**Action item**.
Every line of the data should be retyped with no difference from the original.

**Excerpted data**.
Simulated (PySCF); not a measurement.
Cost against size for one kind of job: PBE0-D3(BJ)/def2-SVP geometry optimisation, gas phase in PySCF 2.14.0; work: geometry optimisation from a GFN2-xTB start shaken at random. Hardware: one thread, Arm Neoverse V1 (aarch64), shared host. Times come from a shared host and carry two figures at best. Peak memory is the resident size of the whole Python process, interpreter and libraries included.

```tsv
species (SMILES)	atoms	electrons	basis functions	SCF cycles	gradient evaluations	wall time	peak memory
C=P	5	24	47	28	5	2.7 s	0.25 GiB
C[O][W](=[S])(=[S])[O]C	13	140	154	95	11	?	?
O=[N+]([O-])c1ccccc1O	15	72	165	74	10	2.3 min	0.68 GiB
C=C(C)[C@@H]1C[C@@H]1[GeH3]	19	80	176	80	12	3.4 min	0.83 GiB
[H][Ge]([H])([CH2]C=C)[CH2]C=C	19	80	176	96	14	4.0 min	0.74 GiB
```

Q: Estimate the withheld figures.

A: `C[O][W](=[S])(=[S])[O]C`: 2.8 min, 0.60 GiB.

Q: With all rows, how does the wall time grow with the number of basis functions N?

**Problem solution**.
Simulated (PySCF); not a measurement.
Cost against size for one kind of job: PBE0-D3(BJ)/def2-SVP geometry optimisation, gas phase in PySCF 2.14.0; work: geometry optimisation from a GFN2-xTB start shaken at random. Hardware: one thread, Arm Neoverse V1 (aarch64), shared host. Times come from a shared host and carry two figures at best. Peak memory is the resident size of the whole Python process, interpreter and libraries included.

```tsv
species (SMILES)	atoms	electrons	basis functions	SCF cycles	gradient evaluations	wall time	peak memory
C=P	5	24	47	28	5	2.7 s	0.25 GiB
C[O][W](=[S])(=[S])[O]C	13	140	154	95	11	?	?
O=[N+]([O-])c1ccccc1O	15	72	165	74	10	2.3 min	0.68 GiB
C=C(C)[C@@H]1C[C@@H]1[GeH3]	19	80	176	80	12	3.4 min	0.83 GiB
[H][Ge]([H])([CH2]C=C)[CH2]C=C	19	80	176	96	14	4.0 min	0.74 GiB
```

Q: Estimate the withheld figures.

A: `C[O][W](=[S])(=[S])[O]C`: 2.8 min, 0.60 GiB.

Q: With all rows, how does the wall time grow with the number of basis functions N?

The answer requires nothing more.